** The data follows **

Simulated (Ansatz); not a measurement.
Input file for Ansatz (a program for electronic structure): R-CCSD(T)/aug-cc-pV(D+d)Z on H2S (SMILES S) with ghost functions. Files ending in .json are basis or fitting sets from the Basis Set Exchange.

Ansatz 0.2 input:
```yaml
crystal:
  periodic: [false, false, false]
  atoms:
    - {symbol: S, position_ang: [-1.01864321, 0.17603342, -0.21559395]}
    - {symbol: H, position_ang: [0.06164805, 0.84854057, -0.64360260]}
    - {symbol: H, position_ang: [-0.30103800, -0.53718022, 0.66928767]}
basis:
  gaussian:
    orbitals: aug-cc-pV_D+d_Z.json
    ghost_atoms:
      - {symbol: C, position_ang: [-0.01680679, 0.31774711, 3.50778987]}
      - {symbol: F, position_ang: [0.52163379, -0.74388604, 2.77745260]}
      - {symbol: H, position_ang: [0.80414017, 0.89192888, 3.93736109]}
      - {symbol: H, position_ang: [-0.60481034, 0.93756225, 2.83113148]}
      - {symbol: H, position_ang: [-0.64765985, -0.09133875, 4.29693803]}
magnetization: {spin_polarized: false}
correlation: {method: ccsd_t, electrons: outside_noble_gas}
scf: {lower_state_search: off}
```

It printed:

** End of The data **

— Work request —
Please give all the entries above again, exactly as they stand.

— Exercise solution —
Simulated (Ansatz); not a measurement.
Input file for Ansatz (a program for electronic structure): R-CCSD(T)/aug-cc-pV(D+d)Z on H2S (SMILES S) with ghost functions. Files ending in .json are basis or fitting sets from the Basis Set Exchange.

Ansatz 0.2 input:
```yaml
crystal:
  periodic: [false, false, false]
  atoms:
    - {symbol: S, position_ang: [-1.01864321, 0.17603342, -0.21559395]}
    - {symbol: H, position_ang: [0.06164805, 0.84854057, -0.64360260]}
    - {symbol: H, position_ang: [-0.30103800, -0.53718022, 0.66928767]}
basis:
  gaussian:
    orbitals: aug-cc-pV_D+d_Z.json
    ghost_atoms:
      - {symbol: C, position_ang: [-0.01680679, 0.31774711, 3.50778987]}
      - {symbol: F, position_ang: [0.52163379, -0.74388604, 2.77745260]}
      - {symbol: H, position_ang: [0.80414017, 0.89192888, 3.93736109]}
      - {symbol: H, position_ang: [-0.60481034, 0.93756225, 2.83113148]}
      - {symbol: H, position_ang: [-0.64765985, -0.09133875, 4.29693803]}
magnetization: {spin_polarized: false}
correlation: {method: ccsd_t, electrons: outside_noble_gas}
scf: {lower_state_search: off}
```

It printed:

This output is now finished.